*Assignment*. The expected output is a verbatim reprint of the lines from the beginning of the data that follows through the line that contains "less VASP |".

### Supplied entries

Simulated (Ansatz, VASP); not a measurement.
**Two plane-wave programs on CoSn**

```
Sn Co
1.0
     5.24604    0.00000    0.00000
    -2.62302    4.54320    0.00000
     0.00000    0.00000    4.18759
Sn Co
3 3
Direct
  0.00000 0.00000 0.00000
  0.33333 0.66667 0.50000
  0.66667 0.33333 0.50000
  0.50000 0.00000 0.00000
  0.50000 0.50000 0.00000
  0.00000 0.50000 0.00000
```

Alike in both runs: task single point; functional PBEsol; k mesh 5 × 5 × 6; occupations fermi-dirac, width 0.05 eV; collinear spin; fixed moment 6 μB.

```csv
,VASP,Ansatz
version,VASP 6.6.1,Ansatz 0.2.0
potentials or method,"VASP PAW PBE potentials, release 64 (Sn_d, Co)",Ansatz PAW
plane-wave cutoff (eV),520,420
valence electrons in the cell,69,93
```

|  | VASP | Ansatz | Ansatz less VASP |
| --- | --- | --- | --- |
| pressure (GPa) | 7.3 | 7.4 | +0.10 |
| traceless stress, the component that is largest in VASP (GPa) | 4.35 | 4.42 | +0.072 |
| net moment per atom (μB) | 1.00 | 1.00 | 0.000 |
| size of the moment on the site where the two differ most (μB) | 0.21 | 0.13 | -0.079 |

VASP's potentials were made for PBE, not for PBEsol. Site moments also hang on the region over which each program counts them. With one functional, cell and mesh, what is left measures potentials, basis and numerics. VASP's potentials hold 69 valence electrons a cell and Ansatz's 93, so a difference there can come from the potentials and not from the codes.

######

*Solution*.
Simulated (Ansatz, VASP); not a measurement.
**Two plane-wave programs on CoSn**

```
Sn Co
1.0
     5.24604    0.00000    0.00000
    -2.62302    4.54320    0.00000
     0.00000    0.00000    4.18759
Sn Co
3 3
Direct
  0.00000 0.00000 0.00000
  0.33333 0.66667 0.50000
  0.66667 0.33333 0.50000
  0.50000 0.00000 0.00000
  0.50000 0.50000 0.00000
  0.00000 0.50000 0.00000
```

Alike in both runs: task single point; functional PBEsol; k mesh 5 × 5 × 6; occupations fermi-dirac, width 0.05 eV; collinear spin; fixed moment 6 μB.

```csv
,VASP,Ansatz
version,VASP 6.6.1,Ansatz 0.2.0
potentials or method,"VASP PAW PBE potentials, release 64 (Sn_d, Co)",Ansatz PAW
plane-wave cutoff (eV),520,420
valence electrons in the cell,69,93
```

|  | VASP | Ansatz | Ansatz less VASP |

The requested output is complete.